-- Opening Marker --
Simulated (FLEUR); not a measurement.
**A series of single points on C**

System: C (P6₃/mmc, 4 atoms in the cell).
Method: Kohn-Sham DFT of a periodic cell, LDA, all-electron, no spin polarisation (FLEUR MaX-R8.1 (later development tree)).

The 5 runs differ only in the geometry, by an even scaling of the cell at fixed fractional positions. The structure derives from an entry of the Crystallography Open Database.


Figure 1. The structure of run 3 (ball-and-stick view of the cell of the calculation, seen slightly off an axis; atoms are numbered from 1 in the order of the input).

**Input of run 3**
-- Closing Marker --

From the entries above, print the lines beginning at the one with "points on C**" and stopping after the one with "Figure 1. The", exactly as written and with nothing else.

Exercise answer:
**A series of single points on C**

System: C (P6₃/mmc, 4 atoms in the cell).
Method: Kohn-Sham DFT of a periodic cell, LDA, all-electron, no spin polarisation (FLEUR MaX-R8.1 (later development tree)).

The 5 runs differ only in the geometry, by an even scaling of the cell at fixed fractional positions. The structure derives from an entry of the Crystallography Open Database.


Figure 1. The structure of run 3 (ball-and-stick view of the cell of the calculation, seen slightly off an axis; atoms are numbered from 1 in the order of the input).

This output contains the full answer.